Your output should be the entries below, from the first line up to and including the line with "- Dipole correction: no", reproduced exactly and with no other lines.

## Input data
-*-
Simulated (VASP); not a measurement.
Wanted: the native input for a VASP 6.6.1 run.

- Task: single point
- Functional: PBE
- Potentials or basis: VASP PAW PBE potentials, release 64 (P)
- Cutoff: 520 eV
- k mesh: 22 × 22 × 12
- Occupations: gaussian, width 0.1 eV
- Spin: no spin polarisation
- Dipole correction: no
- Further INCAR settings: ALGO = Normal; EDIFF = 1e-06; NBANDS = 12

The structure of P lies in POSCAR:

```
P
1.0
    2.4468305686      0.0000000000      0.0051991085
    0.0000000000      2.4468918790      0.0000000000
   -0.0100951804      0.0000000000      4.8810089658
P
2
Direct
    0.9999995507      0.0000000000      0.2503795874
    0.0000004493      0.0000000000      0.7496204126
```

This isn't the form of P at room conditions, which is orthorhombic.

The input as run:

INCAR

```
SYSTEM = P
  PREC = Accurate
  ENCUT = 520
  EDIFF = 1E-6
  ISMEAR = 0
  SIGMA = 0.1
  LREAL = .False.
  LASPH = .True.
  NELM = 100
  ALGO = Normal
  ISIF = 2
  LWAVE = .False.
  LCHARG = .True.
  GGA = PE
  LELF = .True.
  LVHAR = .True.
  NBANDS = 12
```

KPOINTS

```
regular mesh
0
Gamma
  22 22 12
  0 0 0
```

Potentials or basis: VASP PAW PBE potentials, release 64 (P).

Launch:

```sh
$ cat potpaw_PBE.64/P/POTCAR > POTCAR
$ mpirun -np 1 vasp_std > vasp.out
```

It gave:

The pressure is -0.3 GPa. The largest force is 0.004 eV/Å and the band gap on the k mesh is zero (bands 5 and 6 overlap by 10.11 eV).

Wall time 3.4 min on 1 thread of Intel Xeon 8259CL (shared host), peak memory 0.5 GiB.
-*-

## Written reply
Simulated (VASP); not a measurement.
Wanted: the native input for a VASP 6.6.1 run.

- Task: single point
- Functional: PBE
- Potentials or basis: VASP PAW PBE potentials, release 64 (P)
- Cutoff: 520 eV
- k mesh: 22 × 22 × 12
- Occupations: gaussian, width 0.1 eV
- Spin: no spin polarisation
- Dipole correction: no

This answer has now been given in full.